GIVEN INFORMATION:
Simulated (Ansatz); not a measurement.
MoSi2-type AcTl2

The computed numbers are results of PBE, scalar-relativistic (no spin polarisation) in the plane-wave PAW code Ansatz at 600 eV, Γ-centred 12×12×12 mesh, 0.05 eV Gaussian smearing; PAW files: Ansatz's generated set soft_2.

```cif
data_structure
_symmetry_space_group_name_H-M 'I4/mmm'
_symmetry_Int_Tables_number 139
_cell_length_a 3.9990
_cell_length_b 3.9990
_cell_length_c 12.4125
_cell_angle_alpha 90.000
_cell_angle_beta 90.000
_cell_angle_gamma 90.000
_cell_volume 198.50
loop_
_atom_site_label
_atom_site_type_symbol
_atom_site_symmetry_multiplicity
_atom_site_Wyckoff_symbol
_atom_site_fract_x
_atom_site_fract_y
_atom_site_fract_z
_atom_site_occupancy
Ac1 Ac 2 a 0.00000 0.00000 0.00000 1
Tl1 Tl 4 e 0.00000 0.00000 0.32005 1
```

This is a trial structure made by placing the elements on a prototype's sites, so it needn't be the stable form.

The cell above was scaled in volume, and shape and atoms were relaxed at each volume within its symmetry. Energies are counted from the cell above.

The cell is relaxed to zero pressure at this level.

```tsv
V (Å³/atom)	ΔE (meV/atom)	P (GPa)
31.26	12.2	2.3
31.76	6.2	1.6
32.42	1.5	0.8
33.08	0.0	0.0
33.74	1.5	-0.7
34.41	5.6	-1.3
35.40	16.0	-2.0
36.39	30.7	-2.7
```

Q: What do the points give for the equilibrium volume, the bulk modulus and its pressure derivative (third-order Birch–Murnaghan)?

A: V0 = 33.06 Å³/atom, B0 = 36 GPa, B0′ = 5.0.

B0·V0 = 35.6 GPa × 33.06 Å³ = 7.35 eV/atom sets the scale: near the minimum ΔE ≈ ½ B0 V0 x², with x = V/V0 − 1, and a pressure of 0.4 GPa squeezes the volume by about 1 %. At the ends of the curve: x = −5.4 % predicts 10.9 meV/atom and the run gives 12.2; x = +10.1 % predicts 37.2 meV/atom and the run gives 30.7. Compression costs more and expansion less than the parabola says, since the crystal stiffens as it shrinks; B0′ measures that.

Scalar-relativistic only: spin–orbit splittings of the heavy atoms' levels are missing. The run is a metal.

ASSIGNED TASK: In the entries above, find the line with "The cell is" and the line with "A: V0 = 33.06", then restate word for word both of them and every line between, with nothing more.

ANSWER SECTION:
The cell is relaxed to zero pressure at this level.

```tsv
V (Å³/atom)	ΔE (meV/atom)	P (GPa)
31.26	12.2	2.3
31.76	6.2	1.6
32.42	1.5	0.8
33.08	0.0	0.0
33.74	1.5	-0.7
34.41	5.6	-1.3
35.40	16.0	-2.0
36.39	30.7	-2.7
```

Q: What do the points give for the equilibrium volume, the bulk modulus and its pressure derivative (third-order Birch–Murnaghan)?

A: V0 = 33.06 Å³/atom, B0 = 36 GPa, B0′ = 5.0.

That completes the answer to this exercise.